** Data shown follows **

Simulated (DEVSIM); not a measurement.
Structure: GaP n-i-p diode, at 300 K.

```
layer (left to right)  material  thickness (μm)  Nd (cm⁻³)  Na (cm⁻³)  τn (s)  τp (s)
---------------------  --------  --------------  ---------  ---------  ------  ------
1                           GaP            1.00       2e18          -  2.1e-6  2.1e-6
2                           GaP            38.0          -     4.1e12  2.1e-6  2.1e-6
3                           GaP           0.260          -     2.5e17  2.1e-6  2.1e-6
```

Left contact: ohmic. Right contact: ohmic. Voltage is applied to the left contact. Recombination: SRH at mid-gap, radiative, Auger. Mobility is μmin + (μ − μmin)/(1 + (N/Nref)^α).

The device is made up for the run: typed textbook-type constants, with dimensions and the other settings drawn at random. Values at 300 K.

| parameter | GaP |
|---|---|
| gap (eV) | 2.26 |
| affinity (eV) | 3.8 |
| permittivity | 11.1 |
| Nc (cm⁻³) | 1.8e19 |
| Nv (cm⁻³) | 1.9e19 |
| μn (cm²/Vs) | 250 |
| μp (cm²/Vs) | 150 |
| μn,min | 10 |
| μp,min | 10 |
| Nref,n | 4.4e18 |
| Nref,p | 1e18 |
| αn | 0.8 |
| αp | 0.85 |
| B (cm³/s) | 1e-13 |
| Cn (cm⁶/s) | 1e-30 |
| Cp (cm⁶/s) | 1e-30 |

** End of Data shown **

Exercise: Taking the entries above, write out exactly the lines starting with the line containing "permittivity | 11.1 |" and going on through the line containing "Cn (cm⁶/s) | 1e-30 |", both included, and nothing else.

Task answer:
| permittivity | 11.1 |
| Nc (cm⁻³) | 1.8e19 |
| Nv (cm⁻³) | 1.9e19 |
| μn (cm²/Vs) | 250 |
| μp (cm²/Vs) | 150 |
| μn,min | 10 |
| μp,min | 10 |
| Nref,n | 4.4e18 |
| Nref,p | 1e18 |
| αn | 0.8 |
| αp | 0.85 |
| B (cm³/s) | 1e-13 |
| Cn (cm⁶/s) | 1e-30 |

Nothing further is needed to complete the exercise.